------------------------------------------------------------------------

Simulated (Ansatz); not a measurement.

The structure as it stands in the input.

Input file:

------------------------------------------------------------------------

[Assignment]:
Would you please copy out every line of the data exactly?

[Written solution]:
Simulated (Ansatz); not a measurement.

The structure as it stands in the input.

Input file:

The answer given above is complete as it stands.